================

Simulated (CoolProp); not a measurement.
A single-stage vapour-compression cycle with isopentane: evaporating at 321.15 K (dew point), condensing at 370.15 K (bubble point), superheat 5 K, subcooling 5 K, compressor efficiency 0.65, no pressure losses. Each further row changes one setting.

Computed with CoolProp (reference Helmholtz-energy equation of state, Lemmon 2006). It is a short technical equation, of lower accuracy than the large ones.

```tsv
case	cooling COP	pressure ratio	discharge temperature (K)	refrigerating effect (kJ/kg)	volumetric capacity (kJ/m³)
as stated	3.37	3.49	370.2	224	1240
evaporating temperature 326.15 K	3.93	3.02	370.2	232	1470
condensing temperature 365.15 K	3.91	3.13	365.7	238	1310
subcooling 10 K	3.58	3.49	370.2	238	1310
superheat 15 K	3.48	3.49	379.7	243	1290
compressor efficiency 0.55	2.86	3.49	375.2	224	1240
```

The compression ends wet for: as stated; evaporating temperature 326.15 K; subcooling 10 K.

================

Assignment: Starting at the first line of the listing, retype every line up to and including the one with "A single-stage vapour-compression".

Exercise output:
Simulated (CoolProp); not a measurement.
A single-stage vapour-compression cycle with isopentane: evaporating at 321.15 K (dew point), condensing at 370.15 K (bubble point), superheat 5 K, subcooling 5 K, compressor efficiency 0.65, no pressure losses. Each further row changes one setting.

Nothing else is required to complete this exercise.